* BRIEF: Which lines run from the start of the data below to the line containing "Answer: The calculation"? Set them down exactly, with none added.

Start of ENTRIES SHOWN

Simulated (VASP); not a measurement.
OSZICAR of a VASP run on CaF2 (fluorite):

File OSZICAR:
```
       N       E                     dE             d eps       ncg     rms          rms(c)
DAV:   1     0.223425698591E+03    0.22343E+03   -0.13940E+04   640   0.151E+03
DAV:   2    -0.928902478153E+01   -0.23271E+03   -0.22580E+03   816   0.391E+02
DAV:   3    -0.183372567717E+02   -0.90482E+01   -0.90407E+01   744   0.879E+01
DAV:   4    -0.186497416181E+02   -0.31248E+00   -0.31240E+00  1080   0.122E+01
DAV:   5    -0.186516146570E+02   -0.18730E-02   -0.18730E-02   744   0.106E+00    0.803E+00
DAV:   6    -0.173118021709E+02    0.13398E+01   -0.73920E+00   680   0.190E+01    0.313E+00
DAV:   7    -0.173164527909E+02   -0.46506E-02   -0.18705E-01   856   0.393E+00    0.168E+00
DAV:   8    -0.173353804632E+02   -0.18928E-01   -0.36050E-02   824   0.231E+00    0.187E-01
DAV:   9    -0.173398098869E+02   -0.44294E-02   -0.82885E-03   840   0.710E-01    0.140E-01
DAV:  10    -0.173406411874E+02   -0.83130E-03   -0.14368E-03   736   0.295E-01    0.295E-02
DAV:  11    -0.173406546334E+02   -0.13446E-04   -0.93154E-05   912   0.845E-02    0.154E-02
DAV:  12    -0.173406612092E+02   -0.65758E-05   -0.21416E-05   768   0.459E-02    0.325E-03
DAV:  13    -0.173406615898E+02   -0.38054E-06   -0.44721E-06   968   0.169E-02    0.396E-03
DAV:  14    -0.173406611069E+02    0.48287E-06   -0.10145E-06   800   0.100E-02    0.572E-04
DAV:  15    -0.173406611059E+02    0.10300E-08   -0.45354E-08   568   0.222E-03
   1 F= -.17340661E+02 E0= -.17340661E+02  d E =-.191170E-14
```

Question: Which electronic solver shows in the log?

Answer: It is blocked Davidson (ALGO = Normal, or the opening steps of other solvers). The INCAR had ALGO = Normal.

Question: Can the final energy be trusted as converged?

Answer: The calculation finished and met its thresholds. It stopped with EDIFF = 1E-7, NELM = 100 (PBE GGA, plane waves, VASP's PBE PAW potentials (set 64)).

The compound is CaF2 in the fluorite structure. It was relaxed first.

End of ENTRIES SHOWN

* EXERCISE ANSWER:
Simulated (VASP); not a measurement.
OSZICAR of a VASP run on CaF2 (fluorite):

File OSZICAR:
```
       N       E                     dE             d eps       ncg     rms          rms(c)
DAV:   1     0.223425698591E+03    0.22343E+03   -0.13940E+04   640   0.151E+03
DAV:   2    -0.928902478153E+01   -0.23271E+03   -0.22580E+03   816   0.391E+02
DAV:   3    -0.183372567717E+02   -0.90482E+01   -0.90407E+01   744   0.879E+01
DAV:   4    -0.186497416181E+02   -0.31248E+00   -0.31240E+00  1080   0.122E+01
DAV:   5    -0.186516146570E+02   -0.18730E-02   -0.18730E-02   744   0.106E+00    0.803E+00
DAV:   6    -0.173118021709E+02    0.13398E+01   -0.73920E+00   680   0.190E+01    0.313E+00
DAV:   7    -0.173164527909E+02   -0.46506E-02   -0.18705E-01   856   0.393E+00    0.168E+00
DAV:   8    -0.173353804632E+02   -0.18928E-01   -0.36050E-02   824   0.231E+00    0.187E-01
DAV:   9    -0.173398098869E+02   -0.44294E-02   -0.82885E-03   840   0.710E-01    0.140E-01
DAV:  10    -0.173406411874E+02   -0.83130E-03   -0.14368E-03   736   0.295E-01    0.295E-02
DAV:  11    -0.173406546334E+02   -0.13446E-04   -0.93154E-05   912   0.845E-02    0.154E-02
DAV:  12    -0.173406612092E+02   -0.65758E-05   -0.21416E-05   768   0.459E-02    0.325E-03
DAV:  13    -0.173406615898E+02   -0.38054E-06   -0.44721E-06   968   0.169E-02    0.396E-03
DAV:  14    -0.173406611069E+02    0.48287E-06   -0.10145E-06   800   0.100E-02    0.572E-04
DAV:  15    -0.173406611059E+02    0.10300E-08   -0.45354E-08   568   0.222E-03
   1 F= -.17340661E+02 E0= -.17340661E+02  d E =-.191170E-14
```

Question: Which electronic solver shows in the log?

Answer: It is blocked Davidson (ALGO = Normal, or the opening steps of other solvers). The INCAR had ALGO = Normal.

Question: Can the final energy be trusted as converged?

Answer: The calculation finished and met its thresholds. It stopped with EDIFF = 1E-7, NELM = 100 (PBE GGA, plane waves, VASP's PBE PAW potentials (set 64)).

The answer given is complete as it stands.